[[ RECORDED DATA, beginning ]]
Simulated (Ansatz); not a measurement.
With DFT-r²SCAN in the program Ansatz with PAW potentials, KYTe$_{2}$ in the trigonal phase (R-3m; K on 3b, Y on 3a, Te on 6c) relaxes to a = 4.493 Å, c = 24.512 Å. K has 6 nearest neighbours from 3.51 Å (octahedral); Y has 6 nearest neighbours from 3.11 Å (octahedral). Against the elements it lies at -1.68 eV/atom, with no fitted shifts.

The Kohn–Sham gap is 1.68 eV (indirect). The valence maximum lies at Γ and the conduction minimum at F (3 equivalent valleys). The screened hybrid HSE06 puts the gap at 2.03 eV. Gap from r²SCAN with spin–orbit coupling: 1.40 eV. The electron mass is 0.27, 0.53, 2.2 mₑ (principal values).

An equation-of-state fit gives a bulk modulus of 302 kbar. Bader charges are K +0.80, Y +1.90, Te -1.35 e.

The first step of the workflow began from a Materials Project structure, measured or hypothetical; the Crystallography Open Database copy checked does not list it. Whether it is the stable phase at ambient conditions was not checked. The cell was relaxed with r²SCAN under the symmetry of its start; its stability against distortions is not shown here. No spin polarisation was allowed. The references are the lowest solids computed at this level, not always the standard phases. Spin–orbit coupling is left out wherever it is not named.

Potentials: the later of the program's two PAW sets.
[[ RECORDED DATA, end ]]

— ACTION ITEM —
The range runs from the line above containing "An equation-of-state fit" to the line containing "The first step", inclusive. Restate those lines word for word and no others.

— EXERCISE OUTPUT —
An equation-of-state fit gives a bulk modulus of 302 kbar. Bader charges are K +0.80, Y +1.90, Te -1.35 e.

The first step of the workflow began from a Materials Project structure, measured or hypothetical; the Crystallography Open Database copy checked does not list it. Whether it is the stable phase at ambient conditions was not checked. The cell was relaxed with r²SCAN under the symmetry of its start; its stability against distortions is not shown here. No spin polarisation was allowed. The references are the lowest solids computed at this level, not always the standard phases. Spin–orbit coupling is left out wherever it is not named.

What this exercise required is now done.